··· Data shown ···
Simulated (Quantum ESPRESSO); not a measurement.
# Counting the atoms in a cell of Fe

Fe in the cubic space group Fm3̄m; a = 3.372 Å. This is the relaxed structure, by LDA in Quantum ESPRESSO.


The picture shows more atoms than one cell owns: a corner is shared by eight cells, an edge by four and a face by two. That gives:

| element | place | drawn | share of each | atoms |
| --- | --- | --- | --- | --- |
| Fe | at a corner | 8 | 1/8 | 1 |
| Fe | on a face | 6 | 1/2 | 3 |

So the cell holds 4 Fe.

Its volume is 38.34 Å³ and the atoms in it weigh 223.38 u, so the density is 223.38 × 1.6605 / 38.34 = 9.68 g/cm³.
···

--- Activity ---
Only the lines from the one containing "The picture shows" through the one containing "So the cell holds 4 Fe." are to be retyped, both boundary lines included, with no other material.

--- Response area ---
The picture shows more atoms than one cell owns: a corner is shared by eight cells, an edge by four and a face by two. That gives:

| element | place | drawn | share of each | atoms |
| --- | --- | --- | --- | --- |
| Fe | at a corner | 8 | 1/8 | 1 |
| Fe | on a face | 6 | 1/2 | 3 |

So the cell holds 4 Fe.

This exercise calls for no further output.